» **Assigned task**
From the listing below, copy only the lines running from the line that contains "Electrons near each" to the line that contains "1.34 | 0.00 |", both included.

» **Provided data**
.....

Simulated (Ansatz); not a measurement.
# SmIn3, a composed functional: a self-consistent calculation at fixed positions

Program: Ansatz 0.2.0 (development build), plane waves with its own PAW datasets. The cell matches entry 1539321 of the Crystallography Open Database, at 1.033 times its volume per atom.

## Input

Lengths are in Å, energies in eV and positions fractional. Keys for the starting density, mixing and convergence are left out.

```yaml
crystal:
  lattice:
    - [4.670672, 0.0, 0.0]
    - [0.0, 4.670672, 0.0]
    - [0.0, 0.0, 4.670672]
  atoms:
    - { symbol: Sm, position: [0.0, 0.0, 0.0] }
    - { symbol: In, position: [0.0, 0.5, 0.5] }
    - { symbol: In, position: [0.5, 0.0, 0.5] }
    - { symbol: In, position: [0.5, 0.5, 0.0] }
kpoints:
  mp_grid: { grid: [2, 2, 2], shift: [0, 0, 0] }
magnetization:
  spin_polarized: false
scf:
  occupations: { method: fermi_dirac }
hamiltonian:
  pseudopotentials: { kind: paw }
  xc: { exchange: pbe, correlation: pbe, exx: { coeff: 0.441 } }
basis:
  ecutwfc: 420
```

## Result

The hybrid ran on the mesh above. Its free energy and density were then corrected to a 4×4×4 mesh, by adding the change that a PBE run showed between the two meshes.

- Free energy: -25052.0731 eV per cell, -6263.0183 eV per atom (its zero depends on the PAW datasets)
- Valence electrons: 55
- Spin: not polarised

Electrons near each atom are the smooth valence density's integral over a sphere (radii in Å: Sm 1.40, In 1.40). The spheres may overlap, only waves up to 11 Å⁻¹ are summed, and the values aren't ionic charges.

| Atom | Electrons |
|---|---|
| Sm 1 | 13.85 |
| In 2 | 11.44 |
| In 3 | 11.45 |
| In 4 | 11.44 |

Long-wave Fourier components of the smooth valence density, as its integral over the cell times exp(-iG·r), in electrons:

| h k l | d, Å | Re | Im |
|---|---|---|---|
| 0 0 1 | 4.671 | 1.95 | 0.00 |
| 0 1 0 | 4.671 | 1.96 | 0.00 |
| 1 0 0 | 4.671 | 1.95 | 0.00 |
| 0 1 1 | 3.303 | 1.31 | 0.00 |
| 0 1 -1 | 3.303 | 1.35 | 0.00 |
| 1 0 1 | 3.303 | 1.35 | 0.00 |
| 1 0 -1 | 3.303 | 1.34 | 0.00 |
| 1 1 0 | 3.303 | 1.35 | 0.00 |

.....

» **Problem solution**
Electrons near each atom are the smooth valence density's integral over a sphere (radii in Å: Sm 1.40, In 1.40). The spheres may overlap, only waves up to 11 Å⁻¹ are summed, and the values aren't ionic charges.

| Atom | Electrons |
|---|---|
| Sm 1 | 13.85 |
| In 2 | 11.44 |
| In 3 | 11.45 |
| In 4 | 11.44 |

Long-wave Fourier components of the smooth valence density, as its integral over the cell times exp(-iG·r), in electrons:

| h k l | d, Å | Re | Im |
|---|---|---|---|
| 0 0 1 | 4.671 | 1.95 | 0.00 |
| 0 1 0 | 4.671 | 1.96 | 0.00 |
| 1 0 0 | 4.671 | 1.95 | 0.00 |
| 0 1 1 | 3.303 | 1.31 | 0.00 |
| 0 1 -1 | 3.303 | 1.35 | 0.00 |
| 1 0 1 | 3.303 | 1.35 | 0.00 |
| 1 0 -1 | 3.303 | 1.34 | 0.00 |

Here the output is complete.